+ + + + +

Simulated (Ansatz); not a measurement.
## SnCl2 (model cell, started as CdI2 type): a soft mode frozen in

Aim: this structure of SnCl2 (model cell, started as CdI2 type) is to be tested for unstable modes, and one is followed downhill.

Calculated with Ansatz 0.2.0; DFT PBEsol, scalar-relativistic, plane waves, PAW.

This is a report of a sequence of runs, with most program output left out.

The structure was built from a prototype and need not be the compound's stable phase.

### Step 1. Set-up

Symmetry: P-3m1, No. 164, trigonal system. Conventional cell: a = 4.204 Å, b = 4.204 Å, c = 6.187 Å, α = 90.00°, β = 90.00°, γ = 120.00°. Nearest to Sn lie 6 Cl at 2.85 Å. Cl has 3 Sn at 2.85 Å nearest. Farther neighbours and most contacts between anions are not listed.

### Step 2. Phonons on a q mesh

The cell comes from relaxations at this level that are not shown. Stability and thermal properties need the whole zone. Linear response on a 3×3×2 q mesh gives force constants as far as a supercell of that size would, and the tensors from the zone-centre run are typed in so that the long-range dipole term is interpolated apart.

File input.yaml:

+ + + + +

• _Action item_:
Once the records have been read, print them all again exactly.

• _Task answer_:
Simulated (Ansatz); not a measurement.
## SnCl2 (model cell, started as CdI2 type): a soft mode frozen in

Aim: this structure of SnCl2 (model cell, started as CdI2 type) is to be tested for unstable modes, and one is followed downhill.

Calculated with Ansatz 0.2.0; DFT PBEsol, scalar-relativistic, plane waves, PAW.

This is a report of a sequence of runs, with most program output left out.

The structure was built from a prototype and need not be the compound's stable phase.

### Step 1. Set-up

Symmetry: P-3m1, No. 164, trigonal system. Conventional cell: a = 4.204 Å, b = 4.204 Å, c = 6.187 Å, α = 90.00°, β = 90.00°, γ = 120.00°. Nearest to Sn lie 6 Cl at 2.85 Å. Cl has 3 Sn at 2.85 Å nearest. Farther neighbours and most contacts between anions are not listed.

### Step 2. Phonons on a q mesh

The cell comes from relaxations at this level that are not shown. Stability and thermal properties need the whole zone. Linear response on a 3×3×2 q mesh gives force constants as far as a supercell of that size would, and the tensors from the zone-centre run are typed in so that the long-range dipole term is interpolated apart.

File input.yaml:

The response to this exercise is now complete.